EXCERPTED RECORDS -
= = =

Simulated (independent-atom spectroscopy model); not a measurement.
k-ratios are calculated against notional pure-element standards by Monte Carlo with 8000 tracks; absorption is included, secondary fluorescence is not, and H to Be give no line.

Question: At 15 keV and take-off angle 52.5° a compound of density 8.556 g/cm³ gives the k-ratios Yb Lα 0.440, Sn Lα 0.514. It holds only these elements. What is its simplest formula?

= = =

ACTION ITEM -
Retype all the material above precisely, with no line left out.

RESPONSE -
Simulated (independent-atom spectroscopy model); not a measurement.
k-ratios are calculated against notional pure-element standards by Monte Carlo with 8000 tracks; absorption is included, secondary fluorescence is not, and H to Be give no line.

Question: At 15 keV and take-off angle 52.5° a compound of density 8.556 g/cm³ gives the k-ratios Yb Lα 0.440, Sn Lα 0.514. It holds only these elements. What is its simplest formula?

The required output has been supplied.